▶ INFORMATION:
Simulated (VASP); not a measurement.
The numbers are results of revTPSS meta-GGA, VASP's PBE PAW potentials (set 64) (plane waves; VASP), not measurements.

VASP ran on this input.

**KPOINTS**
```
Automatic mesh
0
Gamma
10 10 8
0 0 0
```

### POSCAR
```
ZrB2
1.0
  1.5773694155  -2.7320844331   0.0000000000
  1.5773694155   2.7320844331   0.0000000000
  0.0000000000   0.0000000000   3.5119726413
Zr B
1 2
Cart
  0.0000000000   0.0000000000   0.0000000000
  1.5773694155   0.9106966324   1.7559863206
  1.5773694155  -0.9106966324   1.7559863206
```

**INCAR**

▶ WORK TASK:
Each entry, exactly as written, should be set down once more.

▶ RESPONSE BOX:
Simulated (VASP); not a measurement.
The numbers are results of revTPSS meta-GGA, VASP's PBE PAW potentials (set 64) (plane waves; VASP), not measurements.

VASP ran on this input.

**KPOINTS**
```
Automatic mesh
0
Gamma
10 10 8
0 0 0
```

### POSCAR
```
ZrB2
1.0
  1.5773694155  -2.7320844331   0.0000000000
  1.5773694155   2.7320844331   0.0000000000
  0.0000000000   0.0000000000   3.5119726413
Zr B
1 2
Cart
  0.0000000000   0.0000000000   0.0000000000
  1.5773694155   0.9106966324   1.7559863206
  1.5773694155  -0.9106966324   1.7559863206
```

**INCAR**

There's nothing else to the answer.